◇ ◇ ◇ ◇ ◇

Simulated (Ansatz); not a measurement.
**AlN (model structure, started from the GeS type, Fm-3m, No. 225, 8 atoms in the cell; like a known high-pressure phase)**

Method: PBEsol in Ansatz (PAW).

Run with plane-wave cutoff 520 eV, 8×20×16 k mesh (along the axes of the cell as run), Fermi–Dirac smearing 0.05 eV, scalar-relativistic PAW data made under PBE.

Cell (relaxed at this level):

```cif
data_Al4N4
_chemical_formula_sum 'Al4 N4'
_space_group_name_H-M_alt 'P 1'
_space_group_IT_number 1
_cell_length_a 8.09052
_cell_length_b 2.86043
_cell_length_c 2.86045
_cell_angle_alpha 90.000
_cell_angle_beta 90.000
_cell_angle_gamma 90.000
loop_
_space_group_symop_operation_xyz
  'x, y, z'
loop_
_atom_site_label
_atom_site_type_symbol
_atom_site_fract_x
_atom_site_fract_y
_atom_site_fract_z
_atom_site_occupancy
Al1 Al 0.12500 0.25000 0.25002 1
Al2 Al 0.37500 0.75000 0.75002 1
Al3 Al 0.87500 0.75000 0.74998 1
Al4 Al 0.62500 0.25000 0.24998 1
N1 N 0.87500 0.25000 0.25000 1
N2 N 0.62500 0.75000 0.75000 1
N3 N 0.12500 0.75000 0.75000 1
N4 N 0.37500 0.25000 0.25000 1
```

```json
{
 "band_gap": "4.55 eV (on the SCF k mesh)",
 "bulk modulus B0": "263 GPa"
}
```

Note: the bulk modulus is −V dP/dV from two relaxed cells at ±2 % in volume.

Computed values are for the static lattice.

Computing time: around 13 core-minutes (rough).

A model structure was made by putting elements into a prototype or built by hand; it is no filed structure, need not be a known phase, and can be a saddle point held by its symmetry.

◇ ◇ ◇ ◇ ◇

Every line above from the line with "Computed values are for the static lattice." to the line with "Computing time: around", both included, must be reproduced exactly, and no other line may appear.

(Exercise output)
Computed values are for the static lattice.

Computing time: around 13 core-minutes (rough).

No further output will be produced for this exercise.